────

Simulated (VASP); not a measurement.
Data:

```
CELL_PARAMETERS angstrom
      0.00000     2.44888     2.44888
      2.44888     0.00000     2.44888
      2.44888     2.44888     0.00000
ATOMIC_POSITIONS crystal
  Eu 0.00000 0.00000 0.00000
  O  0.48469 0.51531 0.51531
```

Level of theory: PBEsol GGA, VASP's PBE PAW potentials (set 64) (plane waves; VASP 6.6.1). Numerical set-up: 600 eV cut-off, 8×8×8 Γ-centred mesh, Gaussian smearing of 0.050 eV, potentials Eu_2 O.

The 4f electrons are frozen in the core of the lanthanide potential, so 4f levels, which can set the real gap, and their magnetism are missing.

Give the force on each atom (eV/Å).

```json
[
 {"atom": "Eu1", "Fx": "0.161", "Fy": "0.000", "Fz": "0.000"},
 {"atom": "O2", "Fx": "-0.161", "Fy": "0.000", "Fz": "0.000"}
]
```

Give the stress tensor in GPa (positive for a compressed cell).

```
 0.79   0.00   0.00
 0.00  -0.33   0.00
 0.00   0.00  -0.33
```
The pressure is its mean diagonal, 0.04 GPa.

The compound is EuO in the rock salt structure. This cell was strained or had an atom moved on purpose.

────

*Requirement:*
An exact copy of the lines above, from the one containing "Level of theory: PBEsol" through the one containing "The pressure is its mean diagonal, 0.04 GPa.", is the whole of the answer.

*Worked solution:*
Level of theory: PBEsol GGA, VASP's PBE PAW potentials (set 64) (plane waves; VASP 6.6.1). Numerical set-up: 600 eV cut-off, 8×8×8 Γ-centred mesh, Gaussian smearing of 0.050 eV, potentials Eu_2 O.

The 4f electrons are frozen in the core of the lanthanide potential, so 4f levels, which can set the real gap, and their magnetism are missing.

Give the force on each atom (eV/Å).

```json
[
 {"atom": "Eu1", "Fx": "0.161", "Fy": "0.000", "Fz": "0.000"},
 {"atom": "O2", "Fx": "-0.161", "Fy": "0.000", "Fz": "0.000"}
]
```

Give the stress tensor in GPa (positive for a compressed cell).

```
 0.79   0.00   0.00
 0.00  -0.33   0.00
 0.00   0.00  -0.33
```
The pressure is its mean diagonal, 0.04 GPa.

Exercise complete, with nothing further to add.